══════════

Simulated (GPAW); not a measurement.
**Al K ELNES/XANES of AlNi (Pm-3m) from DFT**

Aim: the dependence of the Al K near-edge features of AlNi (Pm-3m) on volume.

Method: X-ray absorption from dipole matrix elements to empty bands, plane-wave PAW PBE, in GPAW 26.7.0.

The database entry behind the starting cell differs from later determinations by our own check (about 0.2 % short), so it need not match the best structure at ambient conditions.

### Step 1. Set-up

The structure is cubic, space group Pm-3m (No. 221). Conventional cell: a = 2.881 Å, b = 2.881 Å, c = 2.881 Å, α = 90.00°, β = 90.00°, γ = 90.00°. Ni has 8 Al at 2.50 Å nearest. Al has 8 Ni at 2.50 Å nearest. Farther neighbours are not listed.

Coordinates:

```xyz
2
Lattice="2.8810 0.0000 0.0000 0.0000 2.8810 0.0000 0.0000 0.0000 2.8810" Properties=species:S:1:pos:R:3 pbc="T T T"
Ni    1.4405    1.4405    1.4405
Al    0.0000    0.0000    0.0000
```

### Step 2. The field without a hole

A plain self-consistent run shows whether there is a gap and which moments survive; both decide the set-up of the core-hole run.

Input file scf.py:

══════════

Copy, exactly and only, the lines above that begin with the one containing "### Step 2. The field without a hole" and finish with the one containing "A plain self-consistent".

__Written answer__.
### Step 2. The field without a hole

A plain self-consistent run shows whether there is a gap and which moments survive; both decide the set-up of the core-hole run.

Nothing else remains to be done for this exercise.